== Segment start ==
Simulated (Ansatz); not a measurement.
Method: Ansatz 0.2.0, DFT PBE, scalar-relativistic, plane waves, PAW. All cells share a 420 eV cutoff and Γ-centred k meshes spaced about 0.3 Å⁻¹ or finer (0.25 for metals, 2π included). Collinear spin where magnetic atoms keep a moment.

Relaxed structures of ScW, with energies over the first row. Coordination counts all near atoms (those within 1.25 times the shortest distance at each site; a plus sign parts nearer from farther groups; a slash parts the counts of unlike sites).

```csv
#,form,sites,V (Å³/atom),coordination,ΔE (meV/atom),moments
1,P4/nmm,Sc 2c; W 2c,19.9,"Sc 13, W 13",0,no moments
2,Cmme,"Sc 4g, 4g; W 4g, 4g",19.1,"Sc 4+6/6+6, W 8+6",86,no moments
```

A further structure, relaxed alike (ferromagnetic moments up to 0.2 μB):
== Segment end ==

*ACTIVITY*: Every record in the listing above should be reproduced exactly.

*ANSWER BOX*:
Simulated (Ansatz); not a measurement.
Method: Ansatz 0.2.0, DFT PBE, scalar-relativistic, plane waves, PAW. All cells share a 420 eV cutoff and Γ-centred k meshes spaced about 0.3 Å⁻¹ or finer (0.25 for metals, 2π included). Collinear spin where magnetic atoms keep a moment.

Relaxed structures of ScW, with energies over the first row. Coordination counts all near atoms (those within 1.25 times the shortest distance at each site; a plus sign parts nearer from farther groups; a slash parts the counts of unlike sites).

```csv
#,form,sites,V (Å³/atom),coordination,ΔE (meV/atom),moments
1,P4/nmm,Sc 2c; W 2c,19.9,"Sc 13, W 13",0,no moments
2,Cmme,"Sc 4g, 4g; W 4g, 4g",19.1,"Sc 4+6/6+6, W 8+6",86,no moments
```

A further structure, relaxed alike (ferromagnetic moments up to 0.2 μB):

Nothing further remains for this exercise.